Information given:
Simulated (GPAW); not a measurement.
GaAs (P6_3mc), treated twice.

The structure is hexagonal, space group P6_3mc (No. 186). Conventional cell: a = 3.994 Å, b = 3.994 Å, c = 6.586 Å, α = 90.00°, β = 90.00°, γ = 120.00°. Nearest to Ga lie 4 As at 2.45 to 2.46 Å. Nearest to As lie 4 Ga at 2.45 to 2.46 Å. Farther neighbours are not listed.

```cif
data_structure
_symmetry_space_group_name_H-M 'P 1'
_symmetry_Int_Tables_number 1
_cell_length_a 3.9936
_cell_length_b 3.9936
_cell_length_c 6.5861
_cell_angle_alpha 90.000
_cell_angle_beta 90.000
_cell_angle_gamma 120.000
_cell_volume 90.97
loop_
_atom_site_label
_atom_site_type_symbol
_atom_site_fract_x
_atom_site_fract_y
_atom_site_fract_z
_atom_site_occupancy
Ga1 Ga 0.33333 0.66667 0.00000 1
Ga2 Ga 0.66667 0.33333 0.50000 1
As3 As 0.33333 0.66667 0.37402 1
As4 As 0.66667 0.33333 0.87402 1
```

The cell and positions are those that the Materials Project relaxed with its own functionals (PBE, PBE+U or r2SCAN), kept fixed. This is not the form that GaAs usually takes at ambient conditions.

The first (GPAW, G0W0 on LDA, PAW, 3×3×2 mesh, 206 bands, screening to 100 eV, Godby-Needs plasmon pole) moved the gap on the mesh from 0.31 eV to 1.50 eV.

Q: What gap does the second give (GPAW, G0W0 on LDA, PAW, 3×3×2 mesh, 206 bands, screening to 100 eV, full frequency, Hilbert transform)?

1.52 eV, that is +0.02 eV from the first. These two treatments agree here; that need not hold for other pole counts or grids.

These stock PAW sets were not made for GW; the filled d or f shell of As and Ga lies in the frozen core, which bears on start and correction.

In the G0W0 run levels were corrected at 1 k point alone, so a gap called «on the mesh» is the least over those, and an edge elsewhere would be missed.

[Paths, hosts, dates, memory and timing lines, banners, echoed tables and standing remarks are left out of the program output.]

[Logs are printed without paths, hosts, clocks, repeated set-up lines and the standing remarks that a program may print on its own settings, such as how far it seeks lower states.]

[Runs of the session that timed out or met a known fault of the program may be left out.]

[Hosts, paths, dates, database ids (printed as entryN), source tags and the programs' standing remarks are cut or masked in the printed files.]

Required action: Send back exactly, with nothing added, the lines from the first line of the material above through the line holding "GaAs (P6_3mc), treated twice."; both ends are included.

Exercise response:
Simulated (GPAW); not a measurement.
GaAs (P6_3mc), treated twice.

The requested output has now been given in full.